• _Action item_: Would you print the records as they stand, down to the last character?

Excerpted records section start
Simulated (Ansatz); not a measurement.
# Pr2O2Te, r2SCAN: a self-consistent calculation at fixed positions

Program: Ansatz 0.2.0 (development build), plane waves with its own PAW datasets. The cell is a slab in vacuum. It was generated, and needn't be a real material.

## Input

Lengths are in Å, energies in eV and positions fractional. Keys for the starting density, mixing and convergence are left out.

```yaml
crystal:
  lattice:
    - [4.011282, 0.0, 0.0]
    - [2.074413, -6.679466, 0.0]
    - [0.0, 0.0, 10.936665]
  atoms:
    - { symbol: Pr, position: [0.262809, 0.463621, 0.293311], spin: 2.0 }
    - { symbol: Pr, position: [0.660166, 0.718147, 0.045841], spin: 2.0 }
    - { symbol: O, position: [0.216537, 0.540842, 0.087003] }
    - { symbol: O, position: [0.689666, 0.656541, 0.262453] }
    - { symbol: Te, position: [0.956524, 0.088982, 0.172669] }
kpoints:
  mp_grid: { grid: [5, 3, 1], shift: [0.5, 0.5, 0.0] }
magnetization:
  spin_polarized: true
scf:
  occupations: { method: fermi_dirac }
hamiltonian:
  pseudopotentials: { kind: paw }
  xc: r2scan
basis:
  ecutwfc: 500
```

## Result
Excerpted records section end

• _Worked solution_:
Simulated (Ansatz); not a measurement.
# Pr2O2Te, r2SCAN: a self-consistent calculation at fixed positions

Program: Ansatz 0.2.0 (development build), plane waves with its own PAW datasets. The cell is a slab in vacuum. It was generated, and needn't be a real material.

## Input

Lengths are in Å, energies in eV and positions fractional. Keys for the starting density, mixing and convergence are left out.

```yaml
crystal:
  lattice:
    - [4.011282, 0.0, 0.0]
    - [2.074413, -6.679466, 0.0]
    - [0.0, 0.0, 10.936665]
  atoms:
    - { symbol: Pr, position: [0.262809, 0.463621, 0.293311], spin: 2.0 }
    - { symbol: Pr, position: [0.660166, 0.718147, 0.045841], spin: 2.0 }
    - { symbol: O, position: [0.216537, 0.540842, 0.087003] }
    - { symbol: O, position: [0.689666, 0.656541, 0.262453] }
    - { symbol: Te, position: [0.956524, 0.088982, 0.172669] }
kpoints:
  mp_grid: { grid: [5, 3, 1], shift: [0.5, 0.5, 0.0] }
magnetization:
  spin_polarized: true
scf:
  occupations: { method: fermi_dirac }
hamiltonian:
  pseudopotentials: { kind: paw }
  xc: r2scan
basis:
  ecutwfc: 500
```

## Result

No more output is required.